## [Action item]
Return each line of the material below exactly. Begin at the first and end on the line with "# TiTl2Cl6, a".

## [Extracted entries]
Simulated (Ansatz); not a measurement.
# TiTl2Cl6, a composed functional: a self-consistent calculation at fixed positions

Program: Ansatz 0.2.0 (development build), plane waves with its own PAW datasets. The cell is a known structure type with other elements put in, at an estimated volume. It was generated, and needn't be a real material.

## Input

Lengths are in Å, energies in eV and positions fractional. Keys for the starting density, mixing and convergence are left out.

## [Task output]
Simulated (Ansatz); not a measurement.
# TiTl2Cl6, a composed functional: a self-consistent calculation at fixed positions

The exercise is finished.